+++

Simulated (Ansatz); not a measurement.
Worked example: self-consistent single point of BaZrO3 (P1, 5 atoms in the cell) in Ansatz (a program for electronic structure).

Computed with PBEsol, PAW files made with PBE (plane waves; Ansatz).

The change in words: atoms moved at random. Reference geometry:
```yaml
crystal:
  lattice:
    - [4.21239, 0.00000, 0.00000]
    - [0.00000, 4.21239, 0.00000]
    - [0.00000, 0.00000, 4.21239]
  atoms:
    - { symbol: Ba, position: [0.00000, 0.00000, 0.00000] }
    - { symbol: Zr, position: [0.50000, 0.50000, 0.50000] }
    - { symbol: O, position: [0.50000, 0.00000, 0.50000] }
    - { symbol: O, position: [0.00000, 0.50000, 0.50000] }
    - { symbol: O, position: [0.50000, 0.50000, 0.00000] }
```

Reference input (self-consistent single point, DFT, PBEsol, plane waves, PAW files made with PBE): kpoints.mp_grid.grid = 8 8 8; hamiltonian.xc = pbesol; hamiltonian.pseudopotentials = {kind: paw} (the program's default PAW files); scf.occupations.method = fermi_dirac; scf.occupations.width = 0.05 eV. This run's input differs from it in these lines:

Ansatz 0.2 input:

+++

Beginning with the first line and ending with the last, restate the data word for word.

Simulated (Ansatz); not a measurement.
Worked example: self-consistent single point of BaZrO3 (P1, 5 atoms in the cell) in Ansatz (a program for electronic structure).

Computed with PBEsol, PAW files made with PBE (plane waves; Ansatz).

The change in words: atoms moved at random. Reference geometry:
```yaml
crystal:
  lattice:
    - [4.21239, 0.00000, 0.00000]
    - [0.00000, 4.21239, 0.00000]
    - [0.00000, 0.00000, 4.21239]
  atoms:
    - { symbol: Ba, position: [0.00000, 0.00000, 0.00000] }
    - { symbol: Zr, position: [0.50000, 0.50000, 0.50000] }
    - { symbol: O, position: [0.50000, 0.00000, 0.50000] }
    - { symbol: O, position: [0.00000, 0.50000, 0.50000] }
    - { symbol: O, position: [0.50000, 0.50000, 0.00000] }
```

Reference input (self-consistent single point, DFT, PBEsol, plane waves, PAW files made with PBE): kpoints.mp_grid.grid = 8 8 8; hamiltonian.xc = pbesol; hamiltonian.pseudopotentials = {kind: paw} (the program's default PAW files); scf.occupations.method = fermi_dirac; scf.occupations.width = 0.05 eV. This run's input differs from it in these lines:

Ansatz 0.2 input:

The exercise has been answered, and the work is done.